Please write out the listing beneath this sentence exactly, from its first line to the line with "Theory: PBE0-D3(BJ)/def2-SVP geometry", and stop there.

========

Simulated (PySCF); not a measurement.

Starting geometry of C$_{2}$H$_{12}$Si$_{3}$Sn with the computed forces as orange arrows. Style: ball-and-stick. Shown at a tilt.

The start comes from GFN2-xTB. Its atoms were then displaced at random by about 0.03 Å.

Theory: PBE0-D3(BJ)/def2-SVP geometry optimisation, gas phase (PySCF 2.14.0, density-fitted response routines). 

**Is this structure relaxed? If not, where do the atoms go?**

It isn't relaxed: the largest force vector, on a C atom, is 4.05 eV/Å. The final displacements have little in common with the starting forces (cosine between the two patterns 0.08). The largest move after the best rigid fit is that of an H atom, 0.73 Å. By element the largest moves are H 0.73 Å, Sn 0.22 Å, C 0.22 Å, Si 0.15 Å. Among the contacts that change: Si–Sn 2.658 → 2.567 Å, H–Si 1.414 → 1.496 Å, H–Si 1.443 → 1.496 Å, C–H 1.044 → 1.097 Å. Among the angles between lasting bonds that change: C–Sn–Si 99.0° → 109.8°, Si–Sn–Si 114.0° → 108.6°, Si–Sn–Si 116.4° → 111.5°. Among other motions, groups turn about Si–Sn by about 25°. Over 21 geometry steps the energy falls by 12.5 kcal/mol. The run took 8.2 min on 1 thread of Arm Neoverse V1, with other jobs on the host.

========

WRITTEN ANSWER:
Simulated (PySCF); not a measurement.

Starting geometry of C$_{2}$H$_{12}$Si$_{3}$Sn with the computed forces as orange arrows. Style: ball-and-stick. Shown at a tilt.

The start comes from GFN2-xTB. Its atoms were then displaced at random by about 0.03 Å.

Theory: PBE0-D3(BJ)/def2-SVP geometry optimisation, gas phase (PySCF 2.14.0, density-fitted response routines). 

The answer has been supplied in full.